**Action item:**
Please repeat exactly the lines below from the one containing "What the job" down to the one containing "Level: GIAO mPW1PW91/pcSseg-1", both included, and nothing else.

########
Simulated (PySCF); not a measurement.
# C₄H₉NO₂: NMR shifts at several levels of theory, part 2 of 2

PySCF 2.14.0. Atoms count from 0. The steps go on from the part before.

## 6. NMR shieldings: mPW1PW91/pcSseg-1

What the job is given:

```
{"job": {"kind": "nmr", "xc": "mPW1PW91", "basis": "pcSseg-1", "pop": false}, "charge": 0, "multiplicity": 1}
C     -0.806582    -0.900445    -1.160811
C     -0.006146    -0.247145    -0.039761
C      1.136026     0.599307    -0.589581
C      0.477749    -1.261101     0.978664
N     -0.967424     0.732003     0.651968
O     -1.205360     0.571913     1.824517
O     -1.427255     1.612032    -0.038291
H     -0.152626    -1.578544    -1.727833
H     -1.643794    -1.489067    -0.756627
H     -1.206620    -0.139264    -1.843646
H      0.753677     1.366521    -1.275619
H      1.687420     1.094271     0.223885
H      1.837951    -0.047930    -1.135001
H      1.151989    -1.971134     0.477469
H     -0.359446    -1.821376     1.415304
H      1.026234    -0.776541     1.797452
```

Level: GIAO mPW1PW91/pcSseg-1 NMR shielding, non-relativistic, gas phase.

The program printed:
########

**Worked solution:**
What the job is given:

```
{"job": {"kind": "nmr", "xc": "mPW1PW91", "basis": "pcSseg-1", "pop": false}, "charge": 0, "multiplicity": 1}
C     -0.806582    -0.900445    -1.160811
C     -0.006146    -0.247145    -0.039761
C      1.136026     0.599307    -0.589581
C      0.477749    -1.261101     0.978664
N     -0.967424     0.732003     0.651968
O     -1.205360     0.571913     1.824517
O     -1.427255     1.612032    -0.038291
H     -0.152626    -1.578544    -1.727833
H     -1.643794    -1.489067    -0.756627
H     -1.206620    -0.139264    -1.843646
H      0.753677     1.366521    -1.275619
H      1.687420     1.094271     0.223885
H      1.837951    -0.047930    -1.135001
H      1.151989    -1.971134     0.477469
H     -0.359446    -1.821376     1.415304
H      1.026234    -0.776541     1.797452
```

Level: GIAO mPW1PW91/pcSseg-1 NMR shielding, non-relativistic, gas phase.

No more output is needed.